When you repeat the listing, keep every character as it is.

(Entries provided begins)
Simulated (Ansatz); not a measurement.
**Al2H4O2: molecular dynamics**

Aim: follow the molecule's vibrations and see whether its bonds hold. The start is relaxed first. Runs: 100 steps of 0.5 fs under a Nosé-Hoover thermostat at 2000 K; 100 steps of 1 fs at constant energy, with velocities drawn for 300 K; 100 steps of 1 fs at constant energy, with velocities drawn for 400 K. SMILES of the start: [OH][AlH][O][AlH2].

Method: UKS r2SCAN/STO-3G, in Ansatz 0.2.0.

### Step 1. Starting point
(Entries provided ends)

## Written answer
Simulated (Ansatz); not a measurement.
**Al2H4O2: molecular dynamics**

Aim: follow the molecule's vibrations and see whether its bonds hold. The start is relaxed first. Runs: 100 steps of 0.5 fs under a Nosé-Hoover thermostat at 2000 K; 100 steps of 1 fs at constant energy, with velocities drawn for 300 K; 100 steps of 1 fs at constant energy, with velocities drawn for 400 K. SMILES of the start: [OH][AlH][O][AlH2].

Method: UKS r2SCAN/STO-3G, in Ansatz 0.2.0.

### Step 1. Starting point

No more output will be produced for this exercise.